### [MATERIAL PROVIDED]
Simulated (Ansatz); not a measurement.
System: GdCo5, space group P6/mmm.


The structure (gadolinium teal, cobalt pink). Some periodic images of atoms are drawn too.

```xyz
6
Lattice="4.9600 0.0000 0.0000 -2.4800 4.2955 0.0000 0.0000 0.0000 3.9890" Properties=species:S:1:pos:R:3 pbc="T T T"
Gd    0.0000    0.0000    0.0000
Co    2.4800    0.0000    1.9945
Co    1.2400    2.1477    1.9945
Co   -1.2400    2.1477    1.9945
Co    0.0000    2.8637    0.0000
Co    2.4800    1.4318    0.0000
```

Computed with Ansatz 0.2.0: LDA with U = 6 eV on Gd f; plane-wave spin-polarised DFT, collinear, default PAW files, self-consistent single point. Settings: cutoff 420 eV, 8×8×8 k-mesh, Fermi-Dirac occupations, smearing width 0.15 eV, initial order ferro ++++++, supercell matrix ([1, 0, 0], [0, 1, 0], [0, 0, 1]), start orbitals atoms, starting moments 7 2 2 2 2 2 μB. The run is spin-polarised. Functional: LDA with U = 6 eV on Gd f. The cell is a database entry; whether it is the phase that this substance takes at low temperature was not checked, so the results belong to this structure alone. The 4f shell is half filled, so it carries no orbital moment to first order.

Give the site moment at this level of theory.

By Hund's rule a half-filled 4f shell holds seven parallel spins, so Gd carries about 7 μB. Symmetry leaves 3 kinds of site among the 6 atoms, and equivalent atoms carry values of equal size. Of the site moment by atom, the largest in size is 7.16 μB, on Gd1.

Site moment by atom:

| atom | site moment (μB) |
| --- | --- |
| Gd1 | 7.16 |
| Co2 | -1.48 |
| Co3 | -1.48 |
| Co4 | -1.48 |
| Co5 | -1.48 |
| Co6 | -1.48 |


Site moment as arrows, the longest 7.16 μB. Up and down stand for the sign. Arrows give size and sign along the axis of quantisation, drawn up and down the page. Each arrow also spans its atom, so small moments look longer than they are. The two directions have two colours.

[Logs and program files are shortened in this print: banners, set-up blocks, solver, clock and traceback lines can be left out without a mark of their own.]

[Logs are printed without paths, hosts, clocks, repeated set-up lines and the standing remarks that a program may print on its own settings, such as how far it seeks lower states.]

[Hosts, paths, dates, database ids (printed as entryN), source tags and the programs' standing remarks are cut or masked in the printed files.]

### [WORK REQUEST]
Set down each line of the material verbatim, from the first line through the line that contains "Co6 | -1.48 |".

### [ANSWER BOX]
Simulated (Ansatz); not a measurement.
System: GdCo5, space group P6/mmm.


The structure (gadolinium teal, cobalt pink). Some periodic images of atoms are drawn too.

```xyz
6
Lattice="4.9600 0.0000 0.0000 -2.4800 4.2955 0.0000 0.0000 0.0000 3.9890" Properties=species:S:1:pos:R:3 pbc="T T T"
Gd    0.0000    0.0000    0.0000
Co    2.4800    0.0000    1.9945
Co    1.2400    2.1477    1.9945
Co   -1.2400    2.1477    1.9945
Co    0.0000    2.8637    0.0000
Co    2.4800    1.4318    0.0000
```

Computed with Ansatz 0.2.0: LDA with U = 6 eV on Gd f; plane-wave spin-polarised DFT, collinear, default PAW files, self-consistent single point. Settings: cutoff 420 eV, 8×8×8 k-mesh, Fermi-Dirac occupations, smearing width 0.15 eV, initial order ferro ++++++, supercell matrix ([1, 0, 0], [0, 1, 0], [0, 0, 1]), start orbitals atoms, starting moments 7 2 2 2 2 2 μB. The run is spin-polarised. Functional: LDA with U = 6 eV on Gd f. The cell is a database entry; whether it is the phase that this substance takes at low temperature was not checked, so the results belong to this structure alone. The 4f shell is half filled, so it carries no orbital moment to first order.

Give the site moment at this level of theory.

By Hund's rule a half-filled 4f shell holds seven parallel spins, so Gd carries about 7 μB. Symmetry leaves 3 kinds of site among the 6 atoms, and equivalent atoms carry values of equal size. Of the site moment by atom, the largest in size is 7.16 μB, on Gd1.

Site moment by atom:

| atom | site moment (μB) |
| --- | --- |
| Gd1 | 7.16 |
| Co2 | -1.48 |
| Co3 | -1.48 |
| Co4 | -1.48 |
| Co5 | -1.48 |
| Co6 | -1.48 |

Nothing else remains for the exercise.